===== Study material
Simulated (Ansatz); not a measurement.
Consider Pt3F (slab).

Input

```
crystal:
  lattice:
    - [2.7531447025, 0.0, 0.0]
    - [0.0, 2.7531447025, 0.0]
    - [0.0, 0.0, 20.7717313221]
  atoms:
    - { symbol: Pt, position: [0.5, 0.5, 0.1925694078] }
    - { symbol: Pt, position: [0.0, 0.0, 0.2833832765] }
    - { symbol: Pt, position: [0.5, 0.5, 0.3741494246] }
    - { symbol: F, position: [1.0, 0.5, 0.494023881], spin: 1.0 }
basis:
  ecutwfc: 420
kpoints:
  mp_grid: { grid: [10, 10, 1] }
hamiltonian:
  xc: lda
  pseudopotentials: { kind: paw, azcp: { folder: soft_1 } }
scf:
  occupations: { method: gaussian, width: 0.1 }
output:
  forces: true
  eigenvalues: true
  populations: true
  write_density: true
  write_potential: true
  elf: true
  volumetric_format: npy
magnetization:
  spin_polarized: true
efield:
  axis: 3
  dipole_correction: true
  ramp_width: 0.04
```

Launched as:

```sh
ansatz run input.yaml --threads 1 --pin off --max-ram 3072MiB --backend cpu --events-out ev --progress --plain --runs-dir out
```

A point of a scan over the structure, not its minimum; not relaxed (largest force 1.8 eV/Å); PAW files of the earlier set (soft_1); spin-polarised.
==========

Copy out the full material exactly as it appears.

Simulated (Ansatz); not a measurement.
Consider Pt3F (slab).

Input

```
crystal:
  lattice:
    - [2.7531447025, 0.0, 0.0]
    - [0.0, 2.7531447025, 0.0]
    - [0.0, 0.0, 20.7717313221]
  atoms:
    - { symbol: Pt, position: [0.5, 0.5, 0.1925694078] }
    - { symbol: Pt, position: [0.0, 0.0, 0.2833832765] }
    - { symbol: Pt, position: [0.5, 0.5, 0.3741494246] }
    - { symbol: F, position: [1.0, 0.5, 0.494023881], spin: 1.0 }
basis:
  ecutwfc: 420
kpoints:
  mp_grid: { grid: [10, 10, 1] }
hamiltonian:
  xc: lda
  pseudopotentials: { kind: paw, azcp: { folder: soft_1 } }
scf:
  occupations: { method: gaussian, width: 0.1 }
output:
  forces: true
  eigenvalues: true
  populations: true
  write_density: true
  write_potential: true
  elf: true
  volumetric_format: npy
magnetization:
  spin_polarized: true
efield:
  axis: 3
  dipole_correction: true
  ramp_width: 0.04
```

Launched as:

```sh
ansatz run input.yaml --threads 1 --pin off --max-ram 3072MiB --backend cpu --events-out ev --progress --plain --runs-dir out
```

A point of a scan over the structure, not its minimum; not relaxed (largest force 1.8 eV/Å); PAW files of the earlier set (soft_1); spin-polarised.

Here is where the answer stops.